DATA EXCERPTS:

>>>

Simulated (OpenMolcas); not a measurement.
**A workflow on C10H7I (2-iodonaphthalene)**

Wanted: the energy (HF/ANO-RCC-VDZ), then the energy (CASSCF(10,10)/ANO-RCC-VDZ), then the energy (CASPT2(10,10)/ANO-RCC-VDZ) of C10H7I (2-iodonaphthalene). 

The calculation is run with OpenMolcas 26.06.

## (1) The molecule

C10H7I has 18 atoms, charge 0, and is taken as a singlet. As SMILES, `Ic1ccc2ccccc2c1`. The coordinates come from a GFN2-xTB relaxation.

<<<

ASSIGNED TASK: Output the full listing above without altering a single word.

WRITTEN ANSWER:
Simulated (OpenMolcas); not a measurement.
**A workflow on C10H7I (2-iodonaphthalene)**

Wanted: the energy (HF/ANO-RCC-VDZ), then the energy (CASSCF(10,10)/ANO-RCC-VDZ), then the energy (CASPT2(10,10)/ANO-RCC-VDZ) of C10H7I (2-iodonaphthalene). 

The calculation is run with OpenMolcas 26.06.

## (1) The molecule

C10H7I has 18 atoms, charge 0, and is taken as a singlet. As SMILES, `Ic1ccc2ccccc2c1`. The coordinates come from a GFN2-xTB relaxation.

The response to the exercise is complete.